> Work item
Output the opening lines of the records exactly. End with the line that contains "[Logs are printed".

--

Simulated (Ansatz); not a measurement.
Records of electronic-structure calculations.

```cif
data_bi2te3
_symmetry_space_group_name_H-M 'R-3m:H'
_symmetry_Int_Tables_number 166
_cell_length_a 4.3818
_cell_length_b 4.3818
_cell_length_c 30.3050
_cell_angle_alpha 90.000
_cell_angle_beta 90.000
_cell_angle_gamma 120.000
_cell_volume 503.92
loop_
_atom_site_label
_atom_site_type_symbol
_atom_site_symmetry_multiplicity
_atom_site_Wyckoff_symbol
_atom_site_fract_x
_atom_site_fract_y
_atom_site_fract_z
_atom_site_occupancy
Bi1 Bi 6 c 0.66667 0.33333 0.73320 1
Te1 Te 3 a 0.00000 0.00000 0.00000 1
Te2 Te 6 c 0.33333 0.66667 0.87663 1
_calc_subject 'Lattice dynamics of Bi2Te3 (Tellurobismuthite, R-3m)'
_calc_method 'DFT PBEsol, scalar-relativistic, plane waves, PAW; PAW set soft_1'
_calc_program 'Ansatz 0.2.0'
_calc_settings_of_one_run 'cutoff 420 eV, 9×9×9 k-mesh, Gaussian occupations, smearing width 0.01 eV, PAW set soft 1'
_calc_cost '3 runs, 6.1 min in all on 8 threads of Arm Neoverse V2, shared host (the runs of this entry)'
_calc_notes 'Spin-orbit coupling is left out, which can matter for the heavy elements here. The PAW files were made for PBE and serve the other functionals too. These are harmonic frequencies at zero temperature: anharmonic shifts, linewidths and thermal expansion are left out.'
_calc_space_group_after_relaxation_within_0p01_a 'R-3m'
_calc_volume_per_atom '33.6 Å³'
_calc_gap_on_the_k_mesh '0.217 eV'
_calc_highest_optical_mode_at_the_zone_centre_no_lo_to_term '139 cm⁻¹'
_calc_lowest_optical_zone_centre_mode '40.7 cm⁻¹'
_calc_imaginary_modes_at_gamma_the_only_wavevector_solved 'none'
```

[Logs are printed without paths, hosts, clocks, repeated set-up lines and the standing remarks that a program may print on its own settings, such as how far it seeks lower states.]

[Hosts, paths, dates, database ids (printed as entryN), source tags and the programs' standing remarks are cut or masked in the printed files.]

--

> Solution
Simulated (Ansatz); not a measurement.
Records of electronic-structure calculations.

```cif
data_bi2te3
_symmetry_space_group_name_H-M 'R-3m:H'
_symmetry_Int_Tables_number 166
_cell_length_a 4.3818
_cell_length_b 4.3818
_cell_length_c 30.3050
_cell_angle_alpha 90.000
_cell_angle_beta 90.000
_cell_angle_gamma 120.000
_cell_volume 503.92
loop_
_atom_site_label
_atom_site_type_symbol
_atom_site_symmetry_multiplicity
_atom_site_Wyckoff_symbol
_atom_site_fract_x
_atom_site_fract_y
_atom_site_fract_z
_atom_site_occupancy
Bi1 Bi 6 c 0.66667 0.33333 0.73320 1
Te1 Te 3 a 0.00000 0.00000 0.00000 1
Te2 Te 6 c 0.33333 0.66667 0.87663 1
_calc_subject 'Lattice dynamics of Bi2Te3 (Tellurobismuthite, R-3m)'
_calc_method 'DFT PBEsol, scalar-relativistic, plane waves, PAW; PAW set soft_1'
_calc_program 'Ansatz 0.2.0'
_calc_settings_of_one_run 'cutoff 420 eV, 9×9×9 k-mesh, Gaussian occupations, smearing width 0.01 eV, PAW set soft 1'
_calc_cost '3 runs, 6.1 min in all on 8 threads of Arm Neoverse V2, shared host (the runs of this entry)'
_calc_notes 'Spin-orbit coupling is left out, which can matter for the heavy elements here. The PAW files were made for PBE and serve the other functionals too. These are harmonic frequencies at zero temperature: anharmonic shifts, linewidths and thermal expansion are left out.'
_calc_space_group_after_relaxation_within_0p01_a 'R-3m'
_calc_volume_per_atom '33.6 Å³'
_calc_gap_on_the_k_mesh '0.217 eV'
_calc_highest_optical_mode_at_the_zone_centre_no_lo_to_term '139 cm⁻¹'
_calc_lowest_optical_zone_centre_mode '40.7 cm⁻¹'
_calc_imaginary_modes_at_gamma_the_only_wavevector_solved 'none'
```

[Logs are printed without paths, hosts, clocks, repeated set-up lines and the standing remarks that a program may print on its own settings, such as how far it seeks lower states.]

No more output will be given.